* REQUIRED ACTION: Return each entry exactly, so that nothing in the data differs from the original.

++++ SOURCE INFORMATION ++++

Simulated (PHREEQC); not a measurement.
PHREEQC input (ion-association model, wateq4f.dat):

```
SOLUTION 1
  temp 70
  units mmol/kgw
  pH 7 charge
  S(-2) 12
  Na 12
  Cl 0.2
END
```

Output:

++++

* RESULT:
Simulated (PHREEQC); not a measurement.
PHREEQC input (ion-association model, wateq4f.dat):

```
SOLUTION 1
  temp 70
  units mmol/kgw
  pH 7 charge
  S(-2) 12
  Na 12
  Cl 0.2
END
```

Output:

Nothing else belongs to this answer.